_Work request_
Please restate every record below word for word.

_Extracted data_
※

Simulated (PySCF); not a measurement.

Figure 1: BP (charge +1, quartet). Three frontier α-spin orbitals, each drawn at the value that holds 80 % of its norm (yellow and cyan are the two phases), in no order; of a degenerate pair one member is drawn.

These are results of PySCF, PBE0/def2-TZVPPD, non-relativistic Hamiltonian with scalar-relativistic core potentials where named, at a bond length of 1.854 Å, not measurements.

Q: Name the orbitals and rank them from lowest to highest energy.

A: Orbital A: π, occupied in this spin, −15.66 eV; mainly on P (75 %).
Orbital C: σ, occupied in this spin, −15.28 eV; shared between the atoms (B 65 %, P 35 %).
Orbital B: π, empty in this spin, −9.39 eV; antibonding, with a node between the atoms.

※

_Task output_
Simulated (PySCF); not a measurement.

Figure 1: BP (charge +1, quartet). Three frontier α-spin orbitals, each drawn at the value that holds 80 % of its norm (yellow and cyan are the two phases), in no order; of a degenerate pair one member is drawn.

These are results of PySCF, PBE0/def2-TZVPPD, non-relativistic Hamiltonian with scalar-relativistic core potentials where named, at a bond length of 1.854 Å, not measurements.

Q: Name the orbitals and rank them from lowest to highest energy.

A: Orbital A: π, occupied in this spin, −15.66 eV; mainly on P (75 %).
Orbital C: σ, occupied in this spin, −15.28 eV; shared between the atoms (B 65 %, P 35 %).
Orbital B: π, empty in this spin, −9.39 eV; antibonding, with a node between the atoms.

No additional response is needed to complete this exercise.